* [WORK REQUEST] Retype the material exactly, ending with the line containing "The volume per atom rises".

* [SUPPLIED ENTRIES]
= = = = =

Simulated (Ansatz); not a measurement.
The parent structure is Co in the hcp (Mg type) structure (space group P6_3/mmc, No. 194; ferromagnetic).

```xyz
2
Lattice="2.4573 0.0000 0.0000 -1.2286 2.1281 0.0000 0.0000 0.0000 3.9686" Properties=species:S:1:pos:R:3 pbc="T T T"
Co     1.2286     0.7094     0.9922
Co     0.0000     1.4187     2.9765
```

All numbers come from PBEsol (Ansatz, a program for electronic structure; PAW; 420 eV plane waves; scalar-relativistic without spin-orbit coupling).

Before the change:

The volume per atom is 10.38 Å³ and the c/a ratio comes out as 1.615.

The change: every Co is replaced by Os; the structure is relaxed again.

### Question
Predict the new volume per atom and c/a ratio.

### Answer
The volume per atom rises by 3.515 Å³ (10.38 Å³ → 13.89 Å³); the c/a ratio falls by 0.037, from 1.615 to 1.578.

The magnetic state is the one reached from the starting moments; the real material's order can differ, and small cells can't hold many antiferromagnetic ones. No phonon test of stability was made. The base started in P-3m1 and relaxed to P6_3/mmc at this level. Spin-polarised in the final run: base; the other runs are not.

= = = = =

* [RESPONSE AREA]
Simulated (Ansatz); not a measurement.
The parent structure is Co in the hcp (Mg type) structure (space group P6_3/mmc, No. 194; ferromagnetic).

```xyz
2
Lattice="2.4573 0.0000 0.0000 -1.2286 2.1281 0.0000 0.0000 0.0000 3.9686" Properties=species:S:1:pos:R:3 pbc="T T T"
Co     1.2286     0.7094     0.9922
Co     0.0000     1.4187     2.9765
```

All numbers come from PBEsol (Ansatz, a program for electronic structure; PAW; 420 eV plane waves; scalar-relativistic without spin-orbit coupling).

Before the change:

The volume per atom is 10.38 Å³ and the c/a ratio comes out as 1.615.

The change: every Co is replaced by Os; the structure is relaxed again.

### Question
Predict the new volume per atom and c/a ratio.

### Answer
The volume per atom rises by 3.515 Å³ (10.38 Å³ → 13.89 Å³); the c/a ratio falls by 0.037, from 1.615 to 1.578.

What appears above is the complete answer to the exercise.